Supplied information: Begin

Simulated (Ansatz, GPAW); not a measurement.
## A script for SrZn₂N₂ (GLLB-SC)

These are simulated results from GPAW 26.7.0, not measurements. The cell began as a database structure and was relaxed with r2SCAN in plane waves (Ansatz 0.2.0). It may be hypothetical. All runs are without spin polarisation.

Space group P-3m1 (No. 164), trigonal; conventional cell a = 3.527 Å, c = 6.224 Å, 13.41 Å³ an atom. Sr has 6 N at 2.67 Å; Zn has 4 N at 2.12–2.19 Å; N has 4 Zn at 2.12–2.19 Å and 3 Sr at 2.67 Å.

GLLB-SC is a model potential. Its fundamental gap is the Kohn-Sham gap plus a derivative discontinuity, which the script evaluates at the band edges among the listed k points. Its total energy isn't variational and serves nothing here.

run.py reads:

Supplied information: End

### Activity
Output, from the data above, the lines from the line with "These are simulated" to the line with "GLLB-SC is a" exactly as they stand, both ends included and nothing else.

### Written solution
These are simulated results from GPAW 26.7.0, not measurements. The cell began as a database structure and was relaxed with r2SCAN in plane waves (Ansatz 0.2.0). It may be hypothetical. All runs are without spin polarisation.

Space group P-3m1 (No. 164), trigonal; conventional cell a = 3.527 Å, c = 6.224 Å, 13.41 Å³ an atom. Sr has 6 N at 2.67 Å; Zn has 4 N at 2.12–2.19 Å; N has 4 Zn at 2.12–2.19 Å and 3 Sr at 2.67 Å.

GLLB-SC is a model potential. Its fundamental gap is the Kohn-Sham gap plus a derivative discontinuity, which the script evaluates at the band edges among the listed k points. Its total energy isn't variational and serves nothing here.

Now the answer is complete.